WORK ITEM – Could you set down exactly the lines in the records below between the line holding "# BFGeH5NO: single" and the line holding "Bond lengths: N1–B2", inclusive?

————
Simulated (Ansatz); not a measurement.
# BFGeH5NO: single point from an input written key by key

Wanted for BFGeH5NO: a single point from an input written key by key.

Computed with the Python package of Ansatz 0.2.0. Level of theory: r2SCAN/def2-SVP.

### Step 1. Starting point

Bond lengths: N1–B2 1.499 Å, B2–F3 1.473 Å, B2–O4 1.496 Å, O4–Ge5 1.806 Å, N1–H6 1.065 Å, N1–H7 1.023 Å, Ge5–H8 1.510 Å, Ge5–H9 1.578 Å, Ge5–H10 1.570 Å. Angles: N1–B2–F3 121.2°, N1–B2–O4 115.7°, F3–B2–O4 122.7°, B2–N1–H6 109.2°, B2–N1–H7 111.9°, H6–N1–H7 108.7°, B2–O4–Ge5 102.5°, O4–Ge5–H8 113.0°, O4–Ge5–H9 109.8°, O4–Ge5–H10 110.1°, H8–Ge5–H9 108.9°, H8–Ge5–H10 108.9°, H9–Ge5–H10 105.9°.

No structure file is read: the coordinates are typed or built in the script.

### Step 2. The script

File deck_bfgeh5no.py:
————

REPLY –
# BFGeH5NO: single point from an input written key by key

Wanted for BFGeH5NO: a single point from an input written key by key.

Computed with the Python package of Ansatz 0.2.0. Level of theory: r2SCAN/def2-SVP.

### Step 1. Starting point

Bond lengths: N1–B2 1.499 Å, B2–F3 1.473 Å, B2–O4 1.496 Å, O4–Ge5 1.806 Å, N1–H6 1.065 Å, N1–H7 1.023 Å, Ge5–H8 1.510 Å, Ge5–H9 1.578 Å, Ge5–H10 1.570 Å. Angles: N1–B2–F3 121.2°, N1–B2–O4 115.7°, F3–B2–O4 122.7°, B2–N1–H6 109.2°, B2–N1–H7 111.9°, H6–N1–H7 108.7°, B2–O4–Ge5 102.5°, O4–Ge5–H8 113.0°, O4–Ge5–H9 109.8°, O4–Ge5–H10 110.1°, H8–Ge5–H9 108.9°, H8–Ge5–H10 108.9°, H9–Ge5–H10 105.9°.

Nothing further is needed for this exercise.